Assigned task → Copy exactly the lines of the records below, and only those lines, beginning with the line that contains "## 1. The starting structure" and ending with the line that contains "The cell holds".

--

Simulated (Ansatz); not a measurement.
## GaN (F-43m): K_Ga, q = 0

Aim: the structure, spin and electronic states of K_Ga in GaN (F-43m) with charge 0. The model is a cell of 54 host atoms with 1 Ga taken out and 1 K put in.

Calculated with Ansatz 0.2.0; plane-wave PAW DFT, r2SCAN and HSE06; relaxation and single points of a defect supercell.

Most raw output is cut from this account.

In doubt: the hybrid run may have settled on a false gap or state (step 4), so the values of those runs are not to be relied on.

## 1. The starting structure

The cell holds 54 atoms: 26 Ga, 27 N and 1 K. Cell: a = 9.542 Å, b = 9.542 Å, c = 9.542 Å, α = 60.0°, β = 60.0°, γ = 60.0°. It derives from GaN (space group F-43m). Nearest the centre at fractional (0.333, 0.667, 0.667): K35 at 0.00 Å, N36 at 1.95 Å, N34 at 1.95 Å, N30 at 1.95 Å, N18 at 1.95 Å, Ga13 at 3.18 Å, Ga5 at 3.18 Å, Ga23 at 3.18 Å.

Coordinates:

--

Exercise output →
## 1. The starting structure

The cell holds 54 atoms: 26 Ga, 27 N and 1 K. Cell: a = 9.542 Å, b = 9.542 Å, c = 9.542 Å, α = 60.0°, β = 60.0°, γ = 60.0°. It derives from GaN (space group F-43m). Nearest the centre at fractional (0.333, 0.667, 0.667): K35 at 0.00 Å, N36 at 1.95 Å, N34 at 1.95 Å, N30 at 1.95 Å, N18 at 1.95 Å, Ga13 at 3.18 Å, Ga5 at 3.18 Å, Ga23 at 3.18 Å.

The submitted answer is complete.